#### SOURCE MATERIAL ####
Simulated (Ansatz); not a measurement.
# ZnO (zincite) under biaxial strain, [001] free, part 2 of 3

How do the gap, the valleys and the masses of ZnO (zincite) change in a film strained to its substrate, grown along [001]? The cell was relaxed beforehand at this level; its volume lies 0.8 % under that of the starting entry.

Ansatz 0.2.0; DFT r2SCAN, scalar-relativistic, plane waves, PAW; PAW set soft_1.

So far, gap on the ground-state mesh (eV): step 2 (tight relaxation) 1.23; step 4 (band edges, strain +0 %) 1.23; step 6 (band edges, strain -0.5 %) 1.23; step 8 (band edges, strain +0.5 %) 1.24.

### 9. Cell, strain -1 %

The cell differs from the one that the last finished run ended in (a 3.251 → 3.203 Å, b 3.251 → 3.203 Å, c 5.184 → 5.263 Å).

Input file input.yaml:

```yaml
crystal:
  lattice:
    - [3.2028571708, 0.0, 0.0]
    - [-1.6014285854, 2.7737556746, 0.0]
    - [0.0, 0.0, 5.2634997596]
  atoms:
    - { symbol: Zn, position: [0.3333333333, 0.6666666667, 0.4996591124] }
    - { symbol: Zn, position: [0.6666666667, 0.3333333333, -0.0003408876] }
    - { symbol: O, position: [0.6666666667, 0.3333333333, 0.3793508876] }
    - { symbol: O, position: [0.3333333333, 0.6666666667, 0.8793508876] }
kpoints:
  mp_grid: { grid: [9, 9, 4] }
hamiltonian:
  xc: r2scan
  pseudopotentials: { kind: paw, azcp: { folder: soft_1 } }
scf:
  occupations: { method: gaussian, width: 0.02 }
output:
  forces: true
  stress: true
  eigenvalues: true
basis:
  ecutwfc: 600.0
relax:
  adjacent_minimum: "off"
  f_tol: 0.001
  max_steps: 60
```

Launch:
####

ACTION ITEM –
Lines from the start of the entries through the one containing "# ZnO (zincite)" are to be set down again exactly, both ends included.

WRITTEN REPLY –
Simulated (Ansatz); not a measurement.
# ZnO (zincite) under biaxial strain, [001] free, part 2 of 3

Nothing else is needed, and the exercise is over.